Excerpted records
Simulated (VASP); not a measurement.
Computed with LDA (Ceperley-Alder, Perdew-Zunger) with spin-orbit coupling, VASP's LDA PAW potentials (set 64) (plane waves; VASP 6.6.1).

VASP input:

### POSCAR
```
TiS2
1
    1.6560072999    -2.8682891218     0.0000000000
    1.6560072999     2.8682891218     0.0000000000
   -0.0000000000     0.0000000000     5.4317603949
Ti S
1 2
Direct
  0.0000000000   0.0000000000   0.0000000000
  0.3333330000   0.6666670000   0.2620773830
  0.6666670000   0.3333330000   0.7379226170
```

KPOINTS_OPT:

Assigned task
Reproduce each entry exactly, with nothing missing.

Task response
Simulated (VASP); not a measurement.
Computed with LDA (Ceperley-Alder, Perdew-Zunger) with spin-orbit coupling, VASP's LDA PAW potentials (set 64) (plane waves; VASP 6.6.1).

VASP input:

### POSCAR
```
TiS2
1
    1.6560072999    -2.8682891218     0.0000000000
    1.6560072999     2.8682891218     0.0000000000
   -0.0000000000     0.0000000000     5.4317603949
Ti S
1 2
Direct
  0.0000000000   0.0000000000   0.0000000000
  0.3333330000   0.6666670000   0.2620773830
  0.6666670000   0.3333330000   0.7379226170
```

KPOINTS_OPT:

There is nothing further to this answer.